Work request:
Your task is to transcribe, without alteration, the lines from the top of the material below through the line bearing "Question: Fill in the values left out.", inclusive.

Recorded information:
--------------------------------

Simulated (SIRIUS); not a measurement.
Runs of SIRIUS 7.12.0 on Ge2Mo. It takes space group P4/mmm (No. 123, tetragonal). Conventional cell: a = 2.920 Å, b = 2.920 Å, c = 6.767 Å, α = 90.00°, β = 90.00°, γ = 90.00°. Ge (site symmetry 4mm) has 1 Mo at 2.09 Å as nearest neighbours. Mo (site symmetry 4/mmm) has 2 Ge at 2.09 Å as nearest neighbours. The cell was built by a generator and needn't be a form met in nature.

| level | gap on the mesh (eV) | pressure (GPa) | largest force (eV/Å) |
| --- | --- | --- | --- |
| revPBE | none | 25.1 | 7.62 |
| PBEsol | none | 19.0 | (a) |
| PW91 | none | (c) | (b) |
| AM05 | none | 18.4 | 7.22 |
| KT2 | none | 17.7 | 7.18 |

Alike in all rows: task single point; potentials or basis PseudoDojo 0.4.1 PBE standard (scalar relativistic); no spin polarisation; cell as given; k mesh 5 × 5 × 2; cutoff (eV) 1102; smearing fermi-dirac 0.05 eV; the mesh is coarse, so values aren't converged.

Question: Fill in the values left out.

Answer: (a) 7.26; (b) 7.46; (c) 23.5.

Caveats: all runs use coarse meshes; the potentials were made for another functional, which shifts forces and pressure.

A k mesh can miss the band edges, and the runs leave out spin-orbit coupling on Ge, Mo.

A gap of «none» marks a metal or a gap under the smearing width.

--------------------------------

Task answer:
Simulated (SIRIUS); not a measurement.
Runs of SIRIUS 7.12.0 on Ge2Mo. It takes space group P4/mmm (No. 123, tetragonal). Conventional cell: a = 2.920 Å, b = 2.920 Å, c = 6.767 Å, α = 90.00°, β = 90.00°, γ = 90.00°. Ge (site symmetry 4mm) has 1 Mo at 2.09 Å as nearest neighbours. Mo (site symmetry 4/mmm) has 2 Ge at 2.09 Å as nearest neighbours. The cell was built by a generator and needn't be a form met in nature.

| level | gap on the mesh (eV) | pressure (GPa) | largest force (eV/Å) |
| --- | --- | --- | --- |
| revPBE | none | 25.1 | 7.62 |
| PBEsol | none | 19.0 | (a) |
| PW91 | none | (c) | (b) |
| AM05 | none | 18.4 | 7.22 |
| KT2 | none | 17.7 | 7.18 |

Alike in all rows: task single point; potentials or basis PseudoDojo 0.4.1 PBE standard (scalar relativistic); no spin polarisation; cell as given; k mesh 5 × 5 × 2; cutoff (eV) 1102; smearing fermi-dirac 0.05 eV; the mesh is coarse, so values aren't converged.

Question: Fill in the values left out.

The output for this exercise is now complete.